ASSIGNMENT: Given the entries that follow, write out exactly the lines starting at the one containing "What does a" and ending at the one containing "dE_g/d ln V ≈", both ends included, and only those.

----- SUPPLIED ENTRIES -----
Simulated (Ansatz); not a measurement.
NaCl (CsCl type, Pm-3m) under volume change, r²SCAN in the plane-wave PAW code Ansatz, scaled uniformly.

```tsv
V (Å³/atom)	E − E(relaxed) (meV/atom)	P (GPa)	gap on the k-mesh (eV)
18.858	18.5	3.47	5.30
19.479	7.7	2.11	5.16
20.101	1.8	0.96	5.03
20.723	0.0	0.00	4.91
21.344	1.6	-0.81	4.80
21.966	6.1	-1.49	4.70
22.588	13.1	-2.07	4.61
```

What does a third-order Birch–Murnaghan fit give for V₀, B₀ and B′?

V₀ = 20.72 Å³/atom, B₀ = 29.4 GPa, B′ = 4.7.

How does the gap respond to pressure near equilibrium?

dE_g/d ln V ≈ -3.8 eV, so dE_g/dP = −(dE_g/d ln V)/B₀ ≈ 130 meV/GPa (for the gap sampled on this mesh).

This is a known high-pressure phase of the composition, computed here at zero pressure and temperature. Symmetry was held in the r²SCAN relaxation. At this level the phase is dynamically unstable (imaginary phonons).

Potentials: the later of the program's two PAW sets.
-----

TASK RESULT:
What does a third-order Birch–Murnaghan fit give for V₀, B₀ and B′?

V₀ = 20.72 Å³/atom, B₀ = 29.4 GPa, B′ = 4.7.

How does the gap respond to pressure near equilibrium?

dE_g/d ln V ≈ -3.8 eV, so dE_g/dP = −(dE_g/d ln V)/B₀ ≈ 130 meV/GPa (for the gap sampled on this mesh).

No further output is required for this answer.